(Exercise) Write out the listing exactly as it is given.

Top of Supplied material

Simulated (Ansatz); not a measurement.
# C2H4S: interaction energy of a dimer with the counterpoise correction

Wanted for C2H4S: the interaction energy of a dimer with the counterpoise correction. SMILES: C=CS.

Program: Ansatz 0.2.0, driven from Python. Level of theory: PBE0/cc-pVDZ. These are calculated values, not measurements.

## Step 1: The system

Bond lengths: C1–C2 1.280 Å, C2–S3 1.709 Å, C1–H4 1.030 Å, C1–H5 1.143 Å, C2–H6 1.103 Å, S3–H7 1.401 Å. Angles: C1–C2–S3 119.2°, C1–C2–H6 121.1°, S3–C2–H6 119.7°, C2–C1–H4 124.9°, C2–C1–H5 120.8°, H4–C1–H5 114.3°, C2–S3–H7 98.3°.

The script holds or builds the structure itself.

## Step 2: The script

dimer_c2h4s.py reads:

Bottom of Supplied material

(Answer area)
Simulated (Ansatz); not a measurement.
# C2H4S: interaction energy of a dimer with the counterpoise correction

Wanted for C2H4S: the interaction energy of a dimer with the counterpoise correction. SMILES: C=CS.

Program: Ansatz 0.2.0, driven from Python. Level of theory: PBE0/cc-pVDZ. These are calculated values, not measurements.

## Step 1: The system

Bond lengths: C1–C2 1.280 Å, C2–S3 1.709 Å, C1–H4 1.030 Å, C1–H5 1.143 Å, C2–H6 1.103 Å, S3–H7 1.401 Å. Angles: C1–C2–S3 119.2°, C1–C2–H6 121.1°, S3–C2–H6 119.7°, C2–C1–H4 124.9°, C2–C1–H5 120.8°, H4–C1–H5 114.3°, C2–S3–H7 98.3°.

The script holds or builds the structure itself.

## Step 2: The script

dimer_c2h4s.py reads:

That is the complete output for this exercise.